▶ ASSIGNED TASK
Only the lines from the beginning of the data below through the line containing "8.89 | -2.57 |" belong in the response, each copied exactly.

::::

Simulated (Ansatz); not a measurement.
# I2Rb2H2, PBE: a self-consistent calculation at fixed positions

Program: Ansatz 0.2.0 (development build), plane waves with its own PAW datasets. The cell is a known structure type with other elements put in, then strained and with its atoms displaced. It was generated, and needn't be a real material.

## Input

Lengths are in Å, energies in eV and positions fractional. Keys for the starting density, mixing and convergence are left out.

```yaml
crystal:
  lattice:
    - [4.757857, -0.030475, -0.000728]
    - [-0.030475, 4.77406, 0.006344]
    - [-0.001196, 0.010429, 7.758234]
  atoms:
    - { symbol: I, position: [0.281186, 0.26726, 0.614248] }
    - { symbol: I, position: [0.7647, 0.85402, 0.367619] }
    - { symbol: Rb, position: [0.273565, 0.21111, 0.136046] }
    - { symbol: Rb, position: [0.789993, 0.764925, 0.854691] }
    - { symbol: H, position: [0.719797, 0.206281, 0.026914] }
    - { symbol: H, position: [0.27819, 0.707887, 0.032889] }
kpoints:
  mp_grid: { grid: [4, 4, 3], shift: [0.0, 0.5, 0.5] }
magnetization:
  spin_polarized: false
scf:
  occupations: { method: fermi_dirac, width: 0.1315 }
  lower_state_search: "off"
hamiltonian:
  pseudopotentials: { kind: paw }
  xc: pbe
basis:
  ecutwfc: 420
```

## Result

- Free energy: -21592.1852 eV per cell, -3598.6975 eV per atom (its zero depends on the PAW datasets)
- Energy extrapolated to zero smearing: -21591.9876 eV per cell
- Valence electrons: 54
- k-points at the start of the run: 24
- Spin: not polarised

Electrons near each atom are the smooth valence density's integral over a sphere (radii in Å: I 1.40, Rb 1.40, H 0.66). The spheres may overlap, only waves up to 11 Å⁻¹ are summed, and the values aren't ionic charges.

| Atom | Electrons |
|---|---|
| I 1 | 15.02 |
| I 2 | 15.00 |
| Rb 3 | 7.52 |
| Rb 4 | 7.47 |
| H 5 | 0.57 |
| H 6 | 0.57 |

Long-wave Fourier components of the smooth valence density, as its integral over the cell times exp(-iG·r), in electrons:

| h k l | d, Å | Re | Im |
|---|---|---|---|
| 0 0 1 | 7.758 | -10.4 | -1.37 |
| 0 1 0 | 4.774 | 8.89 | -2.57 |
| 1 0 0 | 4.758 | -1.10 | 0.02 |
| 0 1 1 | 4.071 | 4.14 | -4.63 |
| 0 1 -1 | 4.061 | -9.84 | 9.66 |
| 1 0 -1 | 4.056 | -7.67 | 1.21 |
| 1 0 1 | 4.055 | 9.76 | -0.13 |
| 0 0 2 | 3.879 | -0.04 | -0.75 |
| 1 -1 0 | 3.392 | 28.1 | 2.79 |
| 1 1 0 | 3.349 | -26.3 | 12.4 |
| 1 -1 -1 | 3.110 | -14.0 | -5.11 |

::::

▶ WORKED SOLUTION
Simulated (Ansatz); not a measurement.
# I2Rb2H2, PBE: a self-consistent calculation at fixed positions

Program: Ansatz 0.2.0 (development build), plane waves with its own PAW datasets. The cell is a known structure type with other elements put in, then strained and with its atoms displaced. It was generated, and needn't be a real material.

## Input

Lengths are in Å, energies in eV and positions fractional. Keys for the starting density, mixing and convergence are left out.

```yaml
crystal:
  lattice:
    - [4.757857, -0.030475, -0.000728]
    - [-0.030475, 4.77406, 0.006344]
    - [-0.001196, 0.010429, 7.758234]
  atoms:
    - { symbol: I, position: [0.281186, 0.26726, 0.614248] }
    - { symbol: I, position: [0.7647, 0.85402, 0.367619] }
    - { symbol: Rb, position: [0.273565, 0.21111, 0.136046] }
    - { symbol: Rb, position: [0.789993, 0.764925, 0.854691] }
    - { symbol: H, position: [0.719797, 0.206281, 0.026914] }
    - { symbol: H, position: [0.27819, 0.707887, 0.032889] }
kpoints:
  mp_grid: { grid: [4, 4, 3], shift: [0.0, 0.5, 0.5] }
magnetization:
  spin_polarized: false
scf:
  occupations: { method: fermi_dirac, width: 0.1315 }
  lower_state_search: "off"
hamiltonian:
  pseudopotentials: { kind: paw }
  xc: pbe
basis:
  ecutwfc: 420
```

## Result

- Free energy: -21592.1852 eV per cell, -3598.6975 eV per atom (its zero depends on the PAW datasets)
- Energy extrapolated to zero smearing: -21591.9876 eV per cell
- Valence electrons: 54
- k-points at the start of the run: 24
- Spin: not polarised

Electrons near each atom are the smooth valence density's integral over a sphere (radii in Å: I 1.40, Rb 1.40, H 0.66). The spheres may overlap, only waves up to 11 Å⁻¹ are summed, and the values aren't ionic charges.

| Atom | Electrons |
|---|---|
| I 1 | 15.02 |
| I 2 | 15.00 |
| Rb 3 | 7.52 |
| Rb 4 | 7.47 |
| H 5 | 0.57 |
| H 6 | 0.57 |

Long-wave Fourier components of the smooth valence density, as its integral over the cell times exp(-iG·r), in electrons:

| h k l | d, Å | Re | Im |
|---|---|---|---|
| 0 0 1 | 7.758 | -10.4 | -1.37 |
| 0 1 0 | 4.774 | 8.89 | -2.57 |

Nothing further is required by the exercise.